| Work task |
The full listing should be set down again without a single alteration.

+++++

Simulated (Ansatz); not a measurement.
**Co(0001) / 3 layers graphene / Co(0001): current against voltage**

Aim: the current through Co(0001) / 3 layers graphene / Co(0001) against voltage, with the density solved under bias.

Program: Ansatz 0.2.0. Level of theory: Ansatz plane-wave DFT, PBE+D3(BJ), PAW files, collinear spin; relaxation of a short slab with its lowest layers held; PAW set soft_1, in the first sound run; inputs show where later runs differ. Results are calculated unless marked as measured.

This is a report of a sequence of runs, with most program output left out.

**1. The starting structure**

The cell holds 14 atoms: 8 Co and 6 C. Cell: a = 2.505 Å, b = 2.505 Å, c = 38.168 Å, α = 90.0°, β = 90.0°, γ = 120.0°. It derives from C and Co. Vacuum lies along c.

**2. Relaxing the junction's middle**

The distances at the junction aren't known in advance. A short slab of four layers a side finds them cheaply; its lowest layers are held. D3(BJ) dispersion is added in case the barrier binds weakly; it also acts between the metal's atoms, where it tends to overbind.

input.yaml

+++++

| Written solution |
Simulated (Ansatz); not a measurement.
**Co(0001) / 3 layers graphene / Co(0001): current against voltage**

Aim: the current through Co(0001) / 3 layers graphene / Co(0001) against voltage, with the density solved under bias.

Program: Ansatz 0.2.0. Level of theory: Ansatz plane-wave DFT, PBE+D3(BJ), PAW files, collinear spin; relaxation of a short slab with its lowest layers held; PAW set soft_1, in the first sound run; inputs show where later runs differ. Results are calculated unless marked as measured.

This is a report of a sequence of runs, with most program output left out.

**1. The starting structure**

The cell holds 14 atoms: 8 Co and 6 C. Cell: a = 2.505 Å, b = 2.505 Å, c = 38.168 Å, α = 90.0°, β = 90.0°, γ = 120.0°. It derives from C and Co. Vacuum lies along c.

**2. Relaxing the junction's middle**

The distances at the junction aren't known in advance. A short slab of four layers a side finds them cheaply; its lowest layers are held. D3(BJ) dispersion is added in case the barrier binds weakly; it also acts between the metal's atoms, where it tends to overbind.

input.yaml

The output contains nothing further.